- [Work item] Please print only the top portion of the entries below, ending with the line that contains "Method: DFT PBE, scalar-relativistic, plane", exactly as written.

- [Extracted entries]
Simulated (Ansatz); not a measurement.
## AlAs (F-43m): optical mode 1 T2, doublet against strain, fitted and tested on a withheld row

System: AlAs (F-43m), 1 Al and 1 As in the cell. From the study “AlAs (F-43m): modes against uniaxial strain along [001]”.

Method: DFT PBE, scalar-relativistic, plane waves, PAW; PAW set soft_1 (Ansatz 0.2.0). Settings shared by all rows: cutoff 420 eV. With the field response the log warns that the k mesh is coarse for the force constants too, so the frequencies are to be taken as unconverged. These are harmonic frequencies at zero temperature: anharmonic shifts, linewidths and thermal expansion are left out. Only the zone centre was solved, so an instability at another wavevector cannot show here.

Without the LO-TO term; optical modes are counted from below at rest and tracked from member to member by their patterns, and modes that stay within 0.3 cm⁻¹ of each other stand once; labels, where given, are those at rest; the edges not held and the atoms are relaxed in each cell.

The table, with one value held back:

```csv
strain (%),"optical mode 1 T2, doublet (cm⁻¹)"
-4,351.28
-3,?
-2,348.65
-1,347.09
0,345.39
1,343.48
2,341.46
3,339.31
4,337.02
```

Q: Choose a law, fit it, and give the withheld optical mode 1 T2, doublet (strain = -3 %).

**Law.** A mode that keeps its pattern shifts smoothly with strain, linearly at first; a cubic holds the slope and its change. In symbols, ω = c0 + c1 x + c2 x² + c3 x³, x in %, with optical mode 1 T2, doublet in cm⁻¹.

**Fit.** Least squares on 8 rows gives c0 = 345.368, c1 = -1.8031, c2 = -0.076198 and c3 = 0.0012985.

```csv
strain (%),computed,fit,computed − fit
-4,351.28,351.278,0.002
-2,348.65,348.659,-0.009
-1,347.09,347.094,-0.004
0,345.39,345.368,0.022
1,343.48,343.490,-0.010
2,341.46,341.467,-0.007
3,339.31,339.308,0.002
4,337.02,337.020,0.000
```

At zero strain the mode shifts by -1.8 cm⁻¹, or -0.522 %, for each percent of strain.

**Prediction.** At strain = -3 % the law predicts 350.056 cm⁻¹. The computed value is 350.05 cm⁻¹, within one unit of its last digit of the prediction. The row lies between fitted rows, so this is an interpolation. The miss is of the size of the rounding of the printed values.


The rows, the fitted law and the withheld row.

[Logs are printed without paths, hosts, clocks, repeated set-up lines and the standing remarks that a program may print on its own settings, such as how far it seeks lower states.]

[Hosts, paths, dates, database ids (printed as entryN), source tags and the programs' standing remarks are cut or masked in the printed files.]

- [Worked solution]
Simulated (Ansatz); not a measurement.
## AlAs (F-43m): optical mode 1 T2, doublet against strain, fitted and tested on a withheld row

System: AlAs (F-43m), 1 Al and 1 As in the cell. From the study “AlAs (F-43m): modes against uniaxial strain along [001]”.

Method: DFT PBE, scalar-relativistic, plane waves, PAW; PAW set soft_1 (Ansatz 0.2.0). Settings shared by all rows: cutoff 420 eV. With the field response the log warns that the k mesh is coarse for the force constants too, so the frequencies are to be taken as unconverged. These are harmonic frequencies at zero temperature: anharmonic shifts, linewidths and thermal expansion are left out. Only the zone centre was solved, so an instability at another wavevector cannot show here.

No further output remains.